### ASSIGNED TASK
Would you please transcribe, exactly as written, the lines of the entries below starting at the one that holds "Ba +1.11 e;" and ending at the one that holds "Origin: a stack", both included?

### RECORDS SHOWN
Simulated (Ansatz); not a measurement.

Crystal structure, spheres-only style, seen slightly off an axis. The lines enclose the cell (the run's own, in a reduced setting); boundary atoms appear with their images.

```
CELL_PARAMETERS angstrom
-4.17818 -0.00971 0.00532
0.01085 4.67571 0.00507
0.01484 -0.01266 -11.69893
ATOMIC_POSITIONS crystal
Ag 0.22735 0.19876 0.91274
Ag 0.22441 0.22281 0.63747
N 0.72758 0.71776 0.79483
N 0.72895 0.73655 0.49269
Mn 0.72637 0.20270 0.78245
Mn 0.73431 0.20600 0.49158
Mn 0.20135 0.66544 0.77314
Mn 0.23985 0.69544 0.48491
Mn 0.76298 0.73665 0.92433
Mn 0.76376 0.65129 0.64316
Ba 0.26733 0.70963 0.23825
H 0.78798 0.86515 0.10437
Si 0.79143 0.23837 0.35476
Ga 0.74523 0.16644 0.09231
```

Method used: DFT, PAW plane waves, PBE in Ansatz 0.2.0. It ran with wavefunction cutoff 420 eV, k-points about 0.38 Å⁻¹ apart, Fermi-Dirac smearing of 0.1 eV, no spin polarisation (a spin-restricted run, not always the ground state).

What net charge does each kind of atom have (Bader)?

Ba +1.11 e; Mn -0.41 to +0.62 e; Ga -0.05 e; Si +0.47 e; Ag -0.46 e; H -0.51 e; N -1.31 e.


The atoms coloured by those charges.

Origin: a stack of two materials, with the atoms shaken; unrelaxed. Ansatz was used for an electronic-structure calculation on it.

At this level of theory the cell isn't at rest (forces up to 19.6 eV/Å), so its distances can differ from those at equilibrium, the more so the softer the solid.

### TASK SOLUTION
Ba +1.11 e; Mn -0.41 to +0.62 e; Ga -0.05 e; Si +0.47 e; Ag -0.46 e; H -0.51 e; N -1.31 e.


The atoms coloured by those charges.

Origin: a stack of two materials, with the atoms shaken; unrelaxed. Ansatz was used for an electronic-structure calculation on it.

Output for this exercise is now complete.